Required action:
Every line in the data must be transcribed exactly.

:::
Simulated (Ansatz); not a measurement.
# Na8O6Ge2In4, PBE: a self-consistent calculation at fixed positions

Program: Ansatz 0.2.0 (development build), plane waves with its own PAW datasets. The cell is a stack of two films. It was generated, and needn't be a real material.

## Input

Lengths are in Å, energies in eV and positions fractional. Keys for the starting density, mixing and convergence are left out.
:::

Response area:
Simulated (Ansatz); not a measurement.
# Na8O6Ge2In4, PBE: a self-consistent calculation at fixed positions

Program: Ansatz 0.2.0 (development build), plane waves with its own PAW datasets. The cell is a stack of two films. It was generated, and needn't be a real material.

## Input

Lengths are in Å, energies in eV and positions fractional. Keys for the starting density, mixing and convergence are left out.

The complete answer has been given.